Required action:
All records shown below should be given again, character for character.

Given entries:
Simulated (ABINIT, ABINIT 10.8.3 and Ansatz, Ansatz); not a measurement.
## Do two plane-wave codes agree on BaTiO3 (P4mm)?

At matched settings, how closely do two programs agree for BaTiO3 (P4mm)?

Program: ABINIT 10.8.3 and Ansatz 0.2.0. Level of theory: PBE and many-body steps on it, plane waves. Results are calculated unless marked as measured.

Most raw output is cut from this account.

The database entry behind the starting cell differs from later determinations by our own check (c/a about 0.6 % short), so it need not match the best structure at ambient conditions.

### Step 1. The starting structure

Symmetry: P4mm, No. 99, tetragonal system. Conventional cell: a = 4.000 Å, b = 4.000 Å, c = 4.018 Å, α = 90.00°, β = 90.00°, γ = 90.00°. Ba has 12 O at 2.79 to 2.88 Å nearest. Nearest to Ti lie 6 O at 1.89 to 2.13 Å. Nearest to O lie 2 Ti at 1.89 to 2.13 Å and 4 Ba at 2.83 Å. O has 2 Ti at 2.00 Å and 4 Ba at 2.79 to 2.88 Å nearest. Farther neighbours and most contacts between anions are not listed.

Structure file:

Written solution:
Simulated (ABINIT, ABINIT 10.8.3 and Ansatz, Ansatz); not a measurement.
## Do two plane-wave codes agree on BaTiO3 (P4mm)?

At matched settings, how closely do two programs agree for BaTiO3 (P4mm)?

Program: ABINIT 10.8.3 and Ansatz 0.2.0. Level of theory: PBE and many-body steps on it, plane waves. Results are calculated unless marked as measured.

Most raw output is cut from this account.

The database entry behind the starting cell differs from later determinations by our own check (c/a about 0.6 % short), so it need not match the best structure at ambient conditions.

### Step 1. The starting structure

Symmetry: P4mm, No. 99, tetragonal system. Conventional cell: a = 4.000 Å, b = 4.000 Å, c = 4.018 Å, α = 90.00°, β = 90.00°, γ = 90.00°. Ba has 12 O at 2.79 to 2.88 Å nearest. Nearest to Ti lie 6 O at 1.89 to 2.13 Å. Nearest to O lie 2 Ti at 1.89 to 2.13 Å and 4 Ba at 2.83 Å. O has 2 Ti at 2.00 Å and 4 Ba at 2.79 to 2.88 Å nearest. Farther neighbours and most contacts between anions are not listed.

Structure file:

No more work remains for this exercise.